◆ DATA SHOWN:
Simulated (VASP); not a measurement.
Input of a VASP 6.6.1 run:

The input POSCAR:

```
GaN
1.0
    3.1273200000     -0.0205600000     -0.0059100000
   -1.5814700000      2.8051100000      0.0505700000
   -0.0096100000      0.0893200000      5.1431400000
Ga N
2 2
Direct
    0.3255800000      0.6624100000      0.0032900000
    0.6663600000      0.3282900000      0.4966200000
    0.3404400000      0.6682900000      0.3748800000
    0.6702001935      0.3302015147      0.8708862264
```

◆ ACTION ITEM:
Output the material in full, matching it word for word.

◆ ANSWER SECTION:
Simulated (VASP); not a measurement.
Input of a VASP 6.6.1 run:

The input POSCAR:

```
GaN
1.0
    3.1273200000     -0.0205600000     -0.0059100000
   -1.5814700000      2.8051100000      0.0505700000
   -0.0096100000      0.0893200000      5.1431400000
Ga N
2 2
Direct
    0.3255800000      0.6624100000      0.0032900000
    0.6663600000      0.3282900000      0.4966200000
    0.3404400000      0.6682900000      0.3748800000
    0.6702001935      0.3302015147      0.8708862264
```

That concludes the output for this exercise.